PROVIDED INFORMATION

####

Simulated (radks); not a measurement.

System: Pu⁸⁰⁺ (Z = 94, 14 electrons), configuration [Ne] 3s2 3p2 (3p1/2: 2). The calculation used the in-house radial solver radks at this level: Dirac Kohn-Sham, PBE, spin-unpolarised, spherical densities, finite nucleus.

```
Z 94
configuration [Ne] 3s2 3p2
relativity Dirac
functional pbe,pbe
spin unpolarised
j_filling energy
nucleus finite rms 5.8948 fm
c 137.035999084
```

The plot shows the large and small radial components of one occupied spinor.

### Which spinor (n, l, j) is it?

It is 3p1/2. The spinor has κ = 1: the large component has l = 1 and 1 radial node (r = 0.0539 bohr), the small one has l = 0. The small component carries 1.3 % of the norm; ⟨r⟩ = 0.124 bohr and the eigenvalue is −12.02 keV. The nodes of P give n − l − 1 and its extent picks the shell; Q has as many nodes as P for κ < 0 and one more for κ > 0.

####

EXERCISE
Of all the entries above, retype exactly the lines from the line with "The plot shows" to the line with "### Which spinor (n, l, j) is it?", both included, and no others.

EXERCISE OUTPUT
The plot shows the large and small radial components of one occupied spinor.

### Which spinor (n, l, j) is it?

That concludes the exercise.